— ASSIGNED TASK —
Could you set down exactly the lines in the records below between the line holding "Ansatz 0.2.0, Quantum" and the line holding "So far. Step", inclusive?

——

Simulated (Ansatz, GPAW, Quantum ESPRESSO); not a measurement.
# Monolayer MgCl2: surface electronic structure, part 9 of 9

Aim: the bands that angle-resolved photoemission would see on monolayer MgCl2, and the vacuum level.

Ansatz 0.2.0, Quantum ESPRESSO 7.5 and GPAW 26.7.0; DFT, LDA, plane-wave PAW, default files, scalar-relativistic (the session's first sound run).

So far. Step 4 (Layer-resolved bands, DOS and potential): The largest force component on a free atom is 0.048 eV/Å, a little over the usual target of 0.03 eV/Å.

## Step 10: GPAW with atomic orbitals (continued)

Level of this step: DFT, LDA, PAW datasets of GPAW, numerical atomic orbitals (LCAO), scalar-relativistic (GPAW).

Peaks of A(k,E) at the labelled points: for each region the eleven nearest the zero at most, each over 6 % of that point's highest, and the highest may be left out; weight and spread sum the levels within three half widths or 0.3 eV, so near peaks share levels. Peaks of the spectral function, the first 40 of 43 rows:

——

— RESPONSE AREA —
Ansatz 0.2.0, Quantum ESPRESSO 7.5 and GPAW 26.7.0; DFT, LDA, plane-wave PAW, default files, scalar-relativistic (the session's first sound run).

So far. Step 4 (Layer-resolved bands, DOS and potential): The largest force component on a free atom is 0.048 eV/Å, a little over the usual target of 0.03 eV/Å.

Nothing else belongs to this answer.